REQUIREMENT –
The listing below contains a span that opens with the line containing "It takes space" and closes with the line containing "The suspect setting: kpoints.mp_grid.grid". Return that span exactly.

________

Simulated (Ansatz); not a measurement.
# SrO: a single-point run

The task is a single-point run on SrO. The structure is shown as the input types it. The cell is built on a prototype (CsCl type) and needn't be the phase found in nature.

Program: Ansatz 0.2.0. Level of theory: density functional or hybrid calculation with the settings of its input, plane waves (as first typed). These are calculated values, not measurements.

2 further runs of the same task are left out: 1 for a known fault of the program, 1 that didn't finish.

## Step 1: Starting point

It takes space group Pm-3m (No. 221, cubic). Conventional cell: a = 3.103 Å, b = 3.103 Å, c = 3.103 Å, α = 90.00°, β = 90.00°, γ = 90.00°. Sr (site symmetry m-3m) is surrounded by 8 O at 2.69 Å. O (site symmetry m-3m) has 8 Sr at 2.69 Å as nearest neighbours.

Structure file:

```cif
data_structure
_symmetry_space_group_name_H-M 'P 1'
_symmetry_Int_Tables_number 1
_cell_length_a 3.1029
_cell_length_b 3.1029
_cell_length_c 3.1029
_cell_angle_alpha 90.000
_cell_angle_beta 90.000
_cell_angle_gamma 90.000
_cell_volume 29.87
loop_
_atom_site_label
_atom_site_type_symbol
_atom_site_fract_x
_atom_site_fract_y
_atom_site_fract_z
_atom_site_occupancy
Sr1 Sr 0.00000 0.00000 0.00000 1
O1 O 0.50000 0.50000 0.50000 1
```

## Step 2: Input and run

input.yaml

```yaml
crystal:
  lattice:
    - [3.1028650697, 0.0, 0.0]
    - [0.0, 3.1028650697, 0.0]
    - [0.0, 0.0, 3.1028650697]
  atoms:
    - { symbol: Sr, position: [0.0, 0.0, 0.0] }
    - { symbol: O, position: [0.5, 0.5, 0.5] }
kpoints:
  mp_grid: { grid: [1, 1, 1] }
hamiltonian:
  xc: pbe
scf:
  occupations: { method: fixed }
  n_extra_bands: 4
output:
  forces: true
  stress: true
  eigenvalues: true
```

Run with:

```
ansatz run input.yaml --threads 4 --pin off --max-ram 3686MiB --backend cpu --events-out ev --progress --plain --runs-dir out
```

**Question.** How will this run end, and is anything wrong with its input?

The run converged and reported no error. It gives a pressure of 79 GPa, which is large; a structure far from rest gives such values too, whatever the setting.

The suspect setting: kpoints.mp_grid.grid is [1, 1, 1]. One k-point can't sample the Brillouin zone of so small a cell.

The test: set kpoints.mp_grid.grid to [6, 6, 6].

________

RESPONSE –
It takes space group Pm-3m (No. 221, cubic). Conventional cell: a = 3.103 Å, b = 3.103 Å, c = 3.103 Å, α = 90.00°, β = 90.00°, γ = 90.00°. Sr (site symmetry m-3m) is surrounded by 8 O at 2.69 Å. O (site symmetry m-3m) has 8 Sr at 2.69 Å as nearest neighbours.

Structure file:

```cif
data_structure
_symmetry_space_group_name_H-M 'P 1'
_symmetry_Int_Tables_number 1
_cell_length_a 3.1029
_cell_length_b 3.1029
_cell_length_c 3.1029
_cell_angle_alpha 90.000
_cell_angle_beta 90.000
_cell_angle_gamma 90.000
_cell_volume 29.87
loop_
_atom_site_label
_atom_site_type_symbol
_atom_site_fract_x
_atom_site_fract_y
_atom_site_fract_z
_atom_site_occupancy
Sr1 Sr 0.00000 0.00000 0.00000 1
O1 O 0.50000 0.50000 0.50000 1
```

## Step 2: Input and run

input.yaml

```yaml
crystal:
  lattice:
    - [3.1028650697, 0.0, 0.0]
    - [0.0, 3.1028650697, 0.0]
    - [0.0, 0.0, 3.1028650697]
  atoms:
    - { symbol: Sr, position: [0.0, 0.0, 0.0] }
    - { symbol: O, position: [0.5, 0.5, 0.5] }
kpoints:
  mp_grid: { grid: [1, 1, 1] }
hamiltonian:
  xc: pbe
scf:
  occupations: { method: fixed }
  n_extra_bands: 4
output:
  forces: true
  stress: true
  eigenvalues: true
```

Run with:

```
ansatz run input.yaml --threads 4 --pin off --max-ram 3686MiB --backend cpu --events-out ev --progress --plain --runs-dir out
```

**Question.** How will this run end, and is anything wrong with its input?

The run converged and reported no error. It gives a pressure of 79 GPa, which is large; a structure far from rest gives such values too, whatever the setting.

The suspect setting: kpoints.mp_grid.grid is [1, 1, 1]. One k-point can't sample the Brillouin zone of so small a cell.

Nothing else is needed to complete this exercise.